Information provided -

★ ★ ★ ★ ★ ★ ★

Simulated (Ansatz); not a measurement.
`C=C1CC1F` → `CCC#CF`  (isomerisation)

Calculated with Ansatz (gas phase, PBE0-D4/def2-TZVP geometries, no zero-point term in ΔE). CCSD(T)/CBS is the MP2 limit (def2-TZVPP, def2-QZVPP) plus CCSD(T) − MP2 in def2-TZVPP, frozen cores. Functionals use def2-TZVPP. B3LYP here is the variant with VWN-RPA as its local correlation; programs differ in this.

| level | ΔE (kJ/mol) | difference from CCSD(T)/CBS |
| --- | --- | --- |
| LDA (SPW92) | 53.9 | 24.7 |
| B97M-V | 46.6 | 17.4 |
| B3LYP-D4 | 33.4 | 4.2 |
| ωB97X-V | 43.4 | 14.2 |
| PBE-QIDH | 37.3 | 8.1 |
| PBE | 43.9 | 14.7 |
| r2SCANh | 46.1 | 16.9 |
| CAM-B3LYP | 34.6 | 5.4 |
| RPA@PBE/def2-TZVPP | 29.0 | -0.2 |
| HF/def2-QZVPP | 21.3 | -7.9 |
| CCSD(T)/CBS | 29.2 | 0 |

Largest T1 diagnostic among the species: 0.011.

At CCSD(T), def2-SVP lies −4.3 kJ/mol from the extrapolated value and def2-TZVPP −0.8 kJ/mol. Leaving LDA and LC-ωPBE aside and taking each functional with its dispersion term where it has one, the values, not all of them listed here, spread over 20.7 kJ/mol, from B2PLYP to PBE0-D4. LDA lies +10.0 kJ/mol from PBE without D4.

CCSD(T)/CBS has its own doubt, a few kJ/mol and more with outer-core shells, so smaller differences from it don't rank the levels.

★ ★ ★ ★ ★ ★ ★

Action item -
From the first line of the listing above through the line that contains "46.6 | 17.4 |", retype every line exactly, and write nothing else.

Worked solution -
Simulated (Ansatz); not a measurement.
`C=C1CC1F` → `CCC#CF`  (isomerisation)

Calculated with Ansatz (gas phase, PBE0-D4/def2-TZVP geometries, no zero-point term in ΔE). CCSD(T)/CBS is the MP2 limit (def2-TZVPP, def2-QZVPP) plus CCSD(T) − MP2 in def2-TZVPP, frozen cores. Functionals use def2-TZVPP. B3LYP here is the variant with VWN-RPA as its local correlation; programs differ in this.

| level | ΔE (kJ/mol) | difference from CCSD(T)/CBS |
| --- | --- | --- |
| LDA (SPW92) | 53.9 | 24.7 |
| B97M-V | 46.6 | 17.4 |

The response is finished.